━━━━
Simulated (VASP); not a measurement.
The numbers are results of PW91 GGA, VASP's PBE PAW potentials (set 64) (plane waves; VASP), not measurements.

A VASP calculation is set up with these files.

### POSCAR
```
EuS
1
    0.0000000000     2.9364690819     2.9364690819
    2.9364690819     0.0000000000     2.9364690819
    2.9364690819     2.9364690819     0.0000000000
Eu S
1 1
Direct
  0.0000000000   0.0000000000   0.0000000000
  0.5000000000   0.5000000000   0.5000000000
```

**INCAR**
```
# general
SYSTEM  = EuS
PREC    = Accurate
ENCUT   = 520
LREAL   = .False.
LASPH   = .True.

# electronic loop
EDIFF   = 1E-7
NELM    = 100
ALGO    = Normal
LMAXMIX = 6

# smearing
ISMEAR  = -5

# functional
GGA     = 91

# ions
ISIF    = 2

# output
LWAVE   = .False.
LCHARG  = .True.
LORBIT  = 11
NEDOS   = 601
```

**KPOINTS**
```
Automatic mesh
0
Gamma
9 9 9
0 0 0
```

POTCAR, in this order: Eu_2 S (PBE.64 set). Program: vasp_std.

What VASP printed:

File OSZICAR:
━━━━

A complete, exact copy of the material above is the expected answer.

Simulated (VASP); not a measurement.
The numbers are results of PW91 GGA, VASP's PBE PAW potentials (set 64) (plane waves; VASP), not measurements.

A VASP calculation is set up with these files.

### POSCAR
```
EuS
1
    0.0000000000     2.9364690819     2.9364690819
    2.9364690819     0.0000000000     2.9364690819
    2.9364690819     2.9364690819     0.0000000000
Eu S
1 1
Direct
  0.0000000000   0.0000000000   0.0000000000
  0.5000000000   0.5000000000   0.5000000000
```

**INCAR**
```
# general
SYSTEM  = EuS
PREC    = Accurate
ENCUT   = 520
LREAL   = .False.
LASPH   = .True.

# electronic loop
EDIFF   = 1E-7
NELM    = 100
ALGO    = Normal
LMAXMIX = 6

# smearing
ISMEAR  = -5

# functional
GGA     = 91

# ions
ISIF    = 2

# output
LWAVE   = .False.
LCHARG  = .True.
LORBIT  = 11
NEDOS   = 601
```

**KPOINTS**
```
Automatic mesh
0
Gamma
9 9 9
0 0 0
```

POTCAR, in this order: Eu_2 S (PBE.64 set). Program: vasp_std.

What VASP printed:

File OSZICAR:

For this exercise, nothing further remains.